╭──

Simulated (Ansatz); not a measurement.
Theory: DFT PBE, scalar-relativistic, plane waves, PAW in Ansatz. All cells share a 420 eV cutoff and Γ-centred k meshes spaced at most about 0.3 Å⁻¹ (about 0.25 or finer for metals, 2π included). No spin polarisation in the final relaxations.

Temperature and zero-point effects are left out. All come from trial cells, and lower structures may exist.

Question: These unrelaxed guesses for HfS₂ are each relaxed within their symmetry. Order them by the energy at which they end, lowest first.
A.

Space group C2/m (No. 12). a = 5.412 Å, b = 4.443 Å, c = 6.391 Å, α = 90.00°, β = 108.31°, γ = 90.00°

╰──

## BRIEF
When you restate the listing, keep each line identical to the original.

## RESPONSE AREA
Simulated (Ansatz); not a measurement.
Theory: DFT PBE, scalar-relativistic, plane waves, PAW in Ansatz. All cells share a 420 eV cutoff and Γ-centred k meshes spaced at most about 0.3 Å⁻¹ (about 0.25 or finer for metals, 2π included). No spin polarisation in the final relaxations.

Temperature and zero-point effects are left out. All come from trial cells, and lower structures may exist.

Question: These unrelaxed guesses for HfS₂ are each relaxed within their symmetry. Order them by the energy at which they end, lowest first.
A.

Space group C2/m (No. 12). a = 5.412 Å, b = 4.443 Å, c = 6.391 Å, α = 90.00°, β = 108.31°, γ = 90.00°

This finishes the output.